• ASSIGNED TASK
Repeat the listing below word for word, stopping after the line that contains "Task: How long".

*** Block opens ***

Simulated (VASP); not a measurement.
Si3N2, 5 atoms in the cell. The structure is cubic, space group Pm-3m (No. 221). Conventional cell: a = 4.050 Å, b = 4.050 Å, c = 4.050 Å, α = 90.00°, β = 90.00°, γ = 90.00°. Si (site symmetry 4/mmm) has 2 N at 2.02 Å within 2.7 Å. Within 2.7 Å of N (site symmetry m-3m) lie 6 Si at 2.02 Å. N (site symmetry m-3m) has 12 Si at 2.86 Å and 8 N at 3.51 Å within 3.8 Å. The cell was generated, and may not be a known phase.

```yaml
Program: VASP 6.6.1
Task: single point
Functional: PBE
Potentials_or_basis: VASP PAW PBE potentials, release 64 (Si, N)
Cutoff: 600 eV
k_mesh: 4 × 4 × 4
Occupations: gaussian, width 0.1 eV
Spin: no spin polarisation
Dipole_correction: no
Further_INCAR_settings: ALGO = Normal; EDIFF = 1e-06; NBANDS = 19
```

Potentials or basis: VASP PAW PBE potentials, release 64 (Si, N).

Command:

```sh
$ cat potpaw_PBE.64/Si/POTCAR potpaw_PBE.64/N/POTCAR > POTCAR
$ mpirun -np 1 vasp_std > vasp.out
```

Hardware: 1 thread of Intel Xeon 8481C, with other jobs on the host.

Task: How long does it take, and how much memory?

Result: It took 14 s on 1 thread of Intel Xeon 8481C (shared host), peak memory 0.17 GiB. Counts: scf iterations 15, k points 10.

*** Block closes ***

• YOUR SOLUTION
Simulated (VASP); not a measurement.
Si3N2, 5 atoms in the cell. The structure is cubic, space group Pm-3m (No. 221). Conventional cell: a = 4.050 Å, b = 4.050 Å, c = 4.050 Å, α = 90.00°, β = 90.00°, γ = 90.00°. Si (site symmetry 4/mmm) has 2 N at 2.02 Å within 2.7 Å. Within 2.7 Å of N (site symmetry m-3m) lie 6 Si at 2.02 Å. N (site symmetry m-3m) has 12 Si at 2.86 Å and 8 N at 3.51 Å within 3.8 Å. The cell was generated, and may not be a known phase.

```yaml
Program: VASP 6.6.1
Task: single point
Functional: PBE
Potentials_or_basis: VASP PAW PBE potentials, release 64 (Si, N)
Cutoff: 600 eV
k_mesh: 4 × 4 × 4
Occupations: gaussian, width 0.1 eV
Spin: no spin polarisation
Dipole_correction: no
Further_INCAR_settings: ALGO = Normal; EDIFF = 1e-06; NBANDS = 19
```

Potentials or basis: VASP PAW PBE potentials, release 64 (Si, N).

Command:

```sh
$ cat potpaw_PBE.64/Si/POTCAR potpaw_PBE.64/N/POTCAR > POTCAR
$ mpirun -np 1 vasp_std > vasp.out
```

Hardware: 1 thread of Intel Xeon 8481C, with other jobs on the host.

Task: How long does it take, and how much memory?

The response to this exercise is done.